-------- Provided data --------
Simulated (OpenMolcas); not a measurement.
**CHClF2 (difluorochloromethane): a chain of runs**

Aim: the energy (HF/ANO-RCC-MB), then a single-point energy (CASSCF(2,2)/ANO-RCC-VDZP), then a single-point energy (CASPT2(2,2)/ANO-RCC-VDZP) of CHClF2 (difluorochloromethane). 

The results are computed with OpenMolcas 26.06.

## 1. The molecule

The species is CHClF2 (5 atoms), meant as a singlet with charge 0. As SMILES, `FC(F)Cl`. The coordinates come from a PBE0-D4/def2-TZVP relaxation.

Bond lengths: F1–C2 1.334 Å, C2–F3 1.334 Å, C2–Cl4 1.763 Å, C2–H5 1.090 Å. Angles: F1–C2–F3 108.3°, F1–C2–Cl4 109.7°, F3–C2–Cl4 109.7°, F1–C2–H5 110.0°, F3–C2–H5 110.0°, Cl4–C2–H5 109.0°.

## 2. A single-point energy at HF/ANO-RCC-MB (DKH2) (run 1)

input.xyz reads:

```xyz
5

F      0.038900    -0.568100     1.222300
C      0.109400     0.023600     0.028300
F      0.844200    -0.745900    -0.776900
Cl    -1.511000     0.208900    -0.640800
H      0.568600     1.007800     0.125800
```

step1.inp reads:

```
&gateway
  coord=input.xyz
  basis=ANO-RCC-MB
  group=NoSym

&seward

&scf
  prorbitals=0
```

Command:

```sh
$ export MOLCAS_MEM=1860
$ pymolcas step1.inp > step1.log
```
--------

Activity: Your task is to transcribe each record faithfully and in full.

Task answer:
Simulated (OpenMolcas); not a measurement.
**CHClF2 (difluorochloromethane): a chain of runs**

Aim: the energy (HF/ANO-RCC-MB), then a single-point energy (CASSCF(2,2)/ANO-RCC-VDZP), then a single-point energy (CASPT2(2,2)/ANO-RCC-VDZP) of CHClF2 (difluorochloromethane). 

The results are computed with OpenMolcas 26.06.

## 1. The molecule

The species is CHClF2 (5 atoms), meant as a singlet with charge 0. As SMILES, `FC(F)Cl`. The coordinates come from a PBE0-D4/def2-TZVP relaxation.

Bond lengths: F1–C2 1.334 Å, C2–F3 1.334 Å, C2–Cl4 1.763 Å, C2–H5 1.090 Å. Angles: F1–C2–F3 108.3°, F1–C2–Cl4 109.7°, F3–C2–Cl4 109.7°, F1–C2–H5 110.0°, F3–C2–H5 110.0°, Cl4–C2–H5 109.0°.

## 2. A single-point energy at HF/ANO-RCC-MB (DKH2) (run 1)

input.xyz reads:

```xyz
5

F      0.038900    -0.568100     1.222300
C      0.109400     0.023600     0.028300
F      0.844200    -0.745900    -0.776900
Cl    -1.511000     0.208900    -0.640800
H      0.568600     1.007800     0.125800
```

step1.inp reads:

```
&gateway
  coord=input.xyz
  basis=ANO-RCC-MB
  group=NoSym

&seward

&scf
  prorbitals=0
```

Command:

```sh
$ export MOLCAS_MEM=1860
$ pymolcas step1.inp > step1.log
```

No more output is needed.